● Activity: Copy the data as given. No line may be skipped.

● Provided records:
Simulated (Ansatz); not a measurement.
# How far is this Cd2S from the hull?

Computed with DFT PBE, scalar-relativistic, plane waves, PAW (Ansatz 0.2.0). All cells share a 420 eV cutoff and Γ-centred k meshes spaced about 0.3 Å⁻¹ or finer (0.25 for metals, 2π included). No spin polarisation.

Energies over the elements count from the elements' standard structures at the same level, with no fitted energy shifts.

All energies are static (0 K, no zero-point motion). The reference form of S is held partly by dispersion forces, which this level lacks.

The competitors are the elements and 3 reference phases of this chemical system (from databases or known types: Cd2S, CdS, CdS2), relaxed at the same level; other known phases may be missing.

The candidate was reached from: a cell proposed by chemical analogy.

● Written solution:
Simulated (Ansatz); not a measurement.
# How far is this Cd2S from the hull?

Computed with DFT PBE, scalar-relativistic, plane waves, PAW (Ansatz 0.2.0). All cells share a 420 eV cutoff and Γ-centred k meshes spaced about 0.3 Å⁻¹ or finer (0.25 for metals, 2π included). No spin polarisation.

Energies over the elements count from the elements' standard structures at the same level, with no fitted energy shifts.

All energies are static (0 K, no zero-point motion). The reference form of S is held partly by dispersion forces, which this level lacks.

The competitors are the elements and 3 reference phases of this chemical system (from databases or known types: Cd2S, CdS, CdS2), relaxed at the same level; other known phases may be missing.

The candidate was reached from: a cell proposed by chemical analogy.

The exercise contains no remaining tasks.